* _EXERCISE_: Retype exactly the lines that run from the start of the data to the line holding "- The A1′ mode", including both, and only those.

* _ENTRIES PROVIDED_:
━━━━━━━━━━━━━━━━━━━━━━━━━━━━━━
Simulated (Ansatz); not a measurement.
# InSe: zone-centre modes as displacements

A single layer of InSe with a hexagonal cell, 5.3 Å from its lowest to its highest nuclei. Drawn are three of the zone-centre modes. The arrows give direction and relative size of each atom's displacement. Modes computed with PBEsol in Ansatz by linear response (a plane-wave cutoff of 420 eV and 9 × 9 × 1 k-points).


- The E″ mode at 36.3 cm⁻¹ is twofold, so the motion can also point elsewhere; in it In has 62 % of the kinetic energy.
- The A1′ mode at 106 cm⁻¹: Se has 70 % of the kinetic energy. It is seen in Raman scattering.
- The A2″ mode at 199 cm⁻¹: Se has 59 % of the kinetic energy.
━━━━━━━━━━━━━━━━━━━━━━━━━━━━━━

* _EXERCISE RESULT_:
Simulated (Ansatz); not a measurement.
# InSe: zone-centre modes as displacements

A single layer of InSe with a hexagonal cell, 5.3 Å from its lowest to its highest nuclei. Drawn are three of the zone-centre modes. The arrows give direction and relative size of each atom's displacement. Modes computed with PBEsol in Ansatz by linear response (a plane-wave cutoff of 420 eV and 9 × 9 × 1 k-points).


- The E″ mode at 36.3 cm⁻¹ is twofold, so the motion can also point elsewhere; in it In has 62 % of the kinetic energy.
- The A1′ mode at 106 cm⁻¹: Se has 70 % of the kinetic energy. It is seen in Raman scattering.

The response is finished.